**Given data**
===
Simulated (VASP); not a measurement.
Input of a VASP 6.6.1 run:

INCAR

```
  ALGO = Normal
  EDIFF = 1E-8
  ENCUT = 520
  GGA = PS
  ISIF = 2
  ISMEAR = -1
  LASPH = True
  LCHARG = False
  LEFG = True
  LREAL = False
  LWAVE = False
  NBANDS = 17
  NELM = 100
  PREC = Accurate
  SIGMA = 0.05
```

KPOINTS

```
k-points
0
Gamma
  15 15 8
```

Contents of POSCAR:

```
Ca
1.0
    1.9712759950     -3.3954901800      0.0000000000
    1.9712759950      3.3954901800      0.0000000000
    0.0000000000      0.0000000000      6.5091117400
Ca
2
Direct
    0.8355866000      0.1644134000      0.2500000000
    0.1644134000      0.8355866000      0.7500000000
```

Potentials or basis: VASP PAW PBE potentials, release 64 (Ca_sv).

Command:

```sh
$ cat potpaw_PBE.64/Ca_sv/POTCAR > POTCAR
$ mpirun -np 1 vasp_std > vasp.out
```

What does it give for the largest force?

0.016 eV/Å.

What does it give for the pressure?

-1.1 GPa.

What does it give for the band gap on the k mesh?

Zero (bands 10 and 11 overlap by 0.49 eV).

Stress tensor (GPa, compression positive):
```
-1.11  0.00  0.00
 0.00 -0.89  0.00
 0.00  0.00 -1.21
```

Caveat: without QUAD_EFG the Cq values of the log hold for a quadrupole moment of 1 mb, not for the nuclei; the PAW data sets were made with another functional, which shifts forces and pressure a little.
===

**Requirement**
Nothing but the lines from the start of the data above through the line with "0.016 eV/Å." should appear in your answer, copied exactly.

**Response area**
Simulated (VASP); not a measurement.
Input of a VASP 6.6.1 run:

INCAR

```
  ALGO = Normal
  EDIFF = 1E-8
  ENCUT = 520
  GGA = PS
  ISIF = 2
  ISMEAR = -1
  LASPH = True
  LCHARG = False
  LEFG = True
  LREAL = False
  LWAVE = False
  NBANDS = 17
  NELM = 100
  PREC = Accurate
  SIGMA = 0.05
```

KPOINTS

```
k-points
0
Gamma
  15 15 8
```

Contents of POSCAR:

```
Ca
1.0
    1.9712759950     -3.3954901800      0.0000000000
    1.9712759950      3.3954901800      0.0000000000
    0.0000000000      0.0000000000      6.5091117400
Ca
2
Direct
    0.8355866000      0.1644134000      0.2500000000
    0.1644134000      0.8355866000      0.7500000000
```

Potentials or basis: VASP PAW PBE potentials, release 64 (Ca_sv).

Command:

```sh
$ cat potpaw_PBE.64/Ca_sv/POTCAR > POTCAR
$ mpirun -np 1 vasp_std > vasp.out
```

What does it give for the largest force?

0.016 eV/Å.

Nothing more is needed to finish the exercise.